(Requirement) Below is a listing; repeat exactly the lines from the one containing "Bonds of the" to the one containing "The driver reads", both included.

(Dataset content)
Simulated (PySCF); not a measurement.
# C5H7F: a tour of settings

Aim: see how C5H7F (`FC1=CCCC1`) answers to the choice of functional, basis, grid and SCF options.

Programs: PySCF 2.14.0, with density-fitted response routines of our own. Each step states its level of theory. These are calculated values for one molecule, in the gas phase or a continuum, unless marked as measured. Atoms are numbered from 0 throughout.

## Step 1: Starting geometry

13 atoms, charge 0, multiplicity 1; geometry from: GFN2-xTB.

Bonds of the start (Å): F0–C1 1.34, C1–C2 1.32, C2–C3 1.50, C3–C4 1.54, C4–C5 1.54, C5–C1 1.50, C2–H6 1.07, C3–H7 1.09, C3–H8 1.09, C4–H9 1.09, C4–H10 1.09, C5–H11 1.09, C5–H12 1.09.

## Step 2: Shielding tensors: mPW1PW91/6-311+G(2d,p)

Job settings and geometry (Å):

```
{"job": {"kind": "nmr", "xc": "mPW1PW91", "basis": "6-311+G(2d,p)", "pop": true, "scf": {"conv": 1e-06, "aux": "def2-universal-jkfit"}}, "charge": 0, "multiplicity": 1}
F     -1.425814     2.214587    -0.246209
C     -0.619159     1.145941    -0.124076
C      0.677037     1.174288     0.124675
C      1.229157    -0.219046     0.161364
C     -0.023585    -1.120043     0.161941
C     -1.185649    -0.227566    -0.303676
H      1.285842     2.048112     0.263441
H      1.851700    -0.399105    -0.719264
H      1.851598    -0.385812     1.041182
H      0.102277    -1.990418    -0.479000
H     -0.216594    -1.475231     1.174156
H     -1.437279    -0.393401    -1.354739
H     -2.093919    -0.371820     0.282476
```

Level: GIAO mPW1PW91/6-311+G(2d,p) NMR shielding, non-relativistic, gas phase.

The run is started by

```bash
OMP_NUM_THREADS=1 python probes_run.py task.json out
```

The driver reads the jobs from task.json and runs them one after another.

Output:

(Exercise answer)
Bonds of the start (Å): F0–C1 1.34, C1–C2 1.32, C2–C3 1.50, C3–C4 1.54, C4–C5 1.54, C5–C1 1.50, C2–H6 1.07, C3–H7 1.09, C3–H8 1.09, C4–H9 1.09, C4–H10 1.09, C5–H11 1.09, C5–H12 1.09.

## Step 2: Shielding tensors: mPW1PW91/6-311+G(2d,p)

Job settings and geometry (Å):

```
{"job": {"kind": "nmr", "xc": "mPW1PW91", "basis": "6-311+G(2d,p)", "pop": true, "scf": {"conv": 1e-06, "aux": "def2-universal-jkfit"}}, "charge": 0, "multiplicity": 1}
F     -1.425814     2.214587    -0.246209
C     -0.619159     1.145941    -0.124076
C      0.677037     1.174288     0.124675
C      1.229157    -0.219046     0.161364
C     -0.023585    -1.120043     0.161941
C     -1.185649    -0.227566    -0.303676
H      1.285842     2.048112     0.263441
H      1.851700    -0.399105    -0.719264
H      1.851598    -0.385812     1.041182
H      0.102277    -1.990418    -0.479000
H     -0.216594    -1.475231     1.174156
H     -1.437279    -0.393401    -1.354739
H     -2.093919    -0.371820     0.282476
```

Level: GIAO mPW1PW91/6-311+G(2d,p) NMR shielding, non-relativistic, gas phase.

The run is started by

```bash
OMP_NUM_THREADS=1 python probes_run.py task.json out
```

The driver reads the jobs from task.json and runs them one after another.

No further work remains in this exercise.